ASSIGNMENT =
Exactly the lines from the opening of the data through the line containing "## Step 1: The cell of the first run" should be reproduced, please, with nothing added.

[THE DATA]
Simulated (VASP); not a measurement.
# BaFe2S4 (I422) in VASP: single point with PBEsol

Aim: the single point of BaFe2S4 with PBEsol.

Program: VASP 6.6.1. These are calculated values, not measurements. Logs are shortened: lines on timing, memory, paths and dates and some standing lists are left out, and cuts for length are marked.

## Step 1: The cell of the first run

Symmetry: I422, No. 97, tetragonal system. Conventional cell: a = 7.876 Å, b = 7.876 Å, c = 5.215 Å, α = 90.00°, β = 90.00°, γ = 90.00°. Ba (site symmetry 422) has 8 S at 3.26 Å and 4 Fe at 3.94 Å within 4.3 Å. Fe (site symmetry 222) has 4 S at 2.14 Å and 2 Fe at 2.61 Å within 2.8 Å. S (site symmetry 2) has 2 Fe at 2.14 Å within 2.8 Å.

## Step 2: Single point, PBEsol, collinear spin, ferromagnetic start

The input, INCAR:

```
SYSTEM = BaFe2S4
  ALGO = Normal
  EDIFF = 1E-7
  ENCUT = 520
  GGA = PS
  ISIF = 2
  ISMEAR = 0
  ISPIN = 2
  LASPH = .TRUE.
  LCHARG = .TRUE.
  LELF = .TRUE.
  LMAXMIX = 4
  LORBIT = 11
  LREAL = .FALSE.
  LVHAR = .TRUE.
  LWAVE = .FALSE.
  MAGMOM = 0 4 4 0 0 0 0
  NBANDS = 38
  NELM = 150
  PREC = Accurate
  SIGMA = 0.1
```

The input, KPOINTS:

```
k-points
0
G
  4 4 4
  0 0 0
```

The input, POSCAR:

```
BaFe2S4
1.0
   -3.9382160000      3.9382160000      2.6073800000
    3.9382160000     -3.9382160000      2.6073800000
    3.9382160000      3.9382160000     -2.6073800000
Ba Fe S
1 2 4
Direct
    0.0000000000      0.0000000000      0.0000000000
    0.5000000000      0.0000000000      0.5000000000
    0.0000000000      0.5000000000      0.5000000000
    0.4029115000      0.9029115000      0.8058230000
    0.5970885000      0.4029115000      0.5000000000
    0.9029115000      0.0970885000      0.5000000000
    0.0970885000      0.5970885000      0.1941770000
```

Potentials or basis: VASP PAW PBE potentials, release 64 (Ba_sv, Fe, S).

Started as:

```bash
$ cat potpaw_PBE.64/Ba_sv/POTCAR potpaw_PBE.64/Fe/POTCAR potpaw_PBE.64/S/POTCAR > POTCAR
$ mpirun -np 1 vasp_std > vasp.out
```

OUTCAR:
[/THE DATA]

TASK SOLUTION =
Simulated (VASP); not a measurement.
# BaFe2S4 (I422) in VASP: single point with PBEsol

Aim: the single point of BaFe2S4 with PBEsol.

Program: VASP 6.6.1. These are calculated values, not measurements. Logs are shortened: lines on timing, memory, paths and dates and some standing lists are left out, and cuts for length are marked.

## Step 1: The cell of the first run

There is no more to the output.